» EXCERPTED DATA:
==================================================

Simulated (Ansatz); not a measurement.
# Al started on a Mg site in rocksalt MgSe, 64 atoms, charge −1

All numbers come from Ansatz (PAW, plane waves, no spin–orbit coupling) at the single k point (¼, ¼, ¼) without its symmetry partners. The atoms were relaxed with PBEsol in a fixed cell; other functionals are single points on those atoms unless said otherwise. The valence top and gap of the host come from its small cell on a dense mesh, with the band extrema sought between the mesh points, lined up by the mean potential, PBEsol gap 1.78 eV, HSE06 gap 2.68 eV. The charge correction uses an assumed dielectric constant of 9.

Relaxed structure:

==================================================

» ACTION ITEM: Exactly as shown above, return every record.

» WRITTEN SOLUTION:
Simulated (Ansatz); not a measurement.
# Al started on a Mg site in rocksalt MgSe, 64 atoms, charge −1

All numbers come from Ansatz (PAW, plane waves, no spin–orbit coupling) at the single k point (¼, ¼, ¼) without its symmetry partners. The atoms were relaxed with PBEsol in a fixed cell; other functionals are single points on those atoms unless said otherwise. The valence top and gap of the host come from its small cell on a dense mesh, with the band extrema sought between the mesh points, lined up by the mean potential, PBEsol gap 1.78 eV, HSE06 gap 2.68 eV. The charge correction uses an assumed dielectric constant of 9.

Relaxed structure:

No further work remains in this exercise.